[Start of section]

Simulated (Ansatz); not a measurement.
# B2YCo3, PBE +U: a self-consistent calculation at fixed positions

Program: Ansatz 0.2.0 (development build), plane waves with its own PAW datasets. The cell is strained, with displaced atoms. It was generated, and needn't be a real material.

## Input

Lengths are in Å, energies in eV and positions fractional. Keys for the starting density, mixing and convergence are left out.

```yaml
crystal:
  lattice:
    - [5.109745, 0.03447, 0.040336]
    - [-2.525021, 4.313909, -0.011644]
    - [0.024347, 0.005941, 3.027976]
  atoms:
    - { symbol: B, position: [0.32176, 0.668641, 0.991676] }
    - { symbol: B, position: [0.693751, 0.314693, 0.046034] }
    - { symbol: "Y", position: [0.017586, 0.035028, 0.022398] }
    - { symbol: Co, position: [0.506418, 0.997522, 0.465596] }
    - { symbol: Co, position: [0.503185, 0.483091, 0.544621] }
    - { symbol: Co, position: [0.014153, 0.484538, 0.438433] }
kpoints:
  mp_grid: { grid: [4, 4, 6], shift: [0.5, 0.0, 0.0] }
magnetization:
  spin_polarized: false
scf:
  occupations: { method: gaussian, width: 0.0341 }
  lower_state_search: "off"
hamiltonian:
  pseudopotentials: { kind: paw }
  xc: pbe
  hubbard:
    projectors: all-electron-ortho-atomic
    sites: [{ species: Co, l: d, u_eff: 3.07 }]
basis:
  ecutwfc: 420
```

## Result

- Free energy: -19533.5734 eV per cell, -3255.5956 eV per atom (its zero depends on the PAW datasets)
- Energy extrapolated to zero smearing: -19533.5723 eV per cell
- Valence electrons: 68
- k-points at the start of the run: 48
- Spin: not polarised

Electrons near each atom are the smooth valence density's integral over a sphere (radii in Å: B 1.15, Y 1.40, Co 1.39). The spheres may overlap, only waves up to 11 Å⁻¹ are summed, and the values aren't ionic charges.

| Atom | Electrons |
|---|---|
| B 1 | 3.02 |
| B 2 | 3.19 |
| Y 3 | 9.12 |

[End of section]

[WORK INSTRUCTION]:
Starting with the line with "- Valence electrons: 68" above and going on through the line with "B 2 | 3.19 |", transcribe every line exactly, both ends included, and add nothing.

[ANSWER BOX]:
- Valence electrons: 68
- k-points at the start of the run: 48
- Spin: not polarised

Electrons near each atom are the smooth valence density's integral over a sphere (radii in Å: B 1.15, Y 1.40, Co 1.39). The spheres may overlap, only waves up to 11 Å⁻¹ are summed, and the values aren't ionic charges.

| Atom | Electrons |
|---|---|
| B 1 | 3.02 |
| B 2 | 3.19 |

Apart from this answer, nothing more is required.